Work instruction: Give back the whole listing exactly, line by line.

--- START ---
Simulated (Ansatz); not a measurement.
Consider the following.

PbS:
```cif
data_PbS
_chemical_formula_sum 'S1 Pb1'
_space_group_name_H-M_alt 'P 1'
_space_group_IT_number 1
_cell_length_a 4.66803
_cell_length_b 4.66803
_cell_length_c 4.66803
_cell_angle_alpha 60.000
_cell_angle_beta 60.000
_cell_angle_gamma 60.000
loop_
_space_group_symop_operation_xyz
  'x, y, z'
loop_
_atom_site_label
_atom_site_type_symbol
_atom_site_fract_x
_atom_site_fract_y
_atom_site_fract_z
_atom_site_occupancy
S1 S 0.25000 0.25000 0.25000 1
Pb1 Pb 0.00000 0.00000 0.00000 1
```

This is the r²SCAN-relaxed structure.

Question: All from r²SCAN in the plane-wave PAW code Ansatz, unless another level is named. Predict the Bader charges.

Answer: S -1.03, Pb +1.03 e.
--- END ---

Written response:
Simulated (Ansatz); not a measurement.
Consider the following.

PbS:
```cif
data_PbS
_chemical_formula_sum 'S1 Pb1'
_space_group_name_H-M_alt 'P 1'
_space_group_IT_number 1
_cell_length_a 4.66803
_cell_length_b 4.66803
_cell_length_c 4.66803
_cell_angle_alpha 60.000
_cell_angle_beta 60.000
_cell_angle_gamma 60.000
loop_
_space_group_symop_operation_xyz
  'x, y, z'
loop_
_atom_site_label
_atom_site_type_symbol
_atom_site_fract_x
_atom_site_fract_y
_atom_site_fract_z
_atom_site_occupancy
S1 S 0.25000 0.25000 0.25000 1
Pb1 Pb 0.00000 0.00000 0.00000 1
```

This is the r²SCAN-relaxed structure.

Question: All from r²SCAN in the plane-wave PAW code Ansatz, unless another level is named. Predict the Bader charges.

Answer: S -1.03, Pb +1.03 e.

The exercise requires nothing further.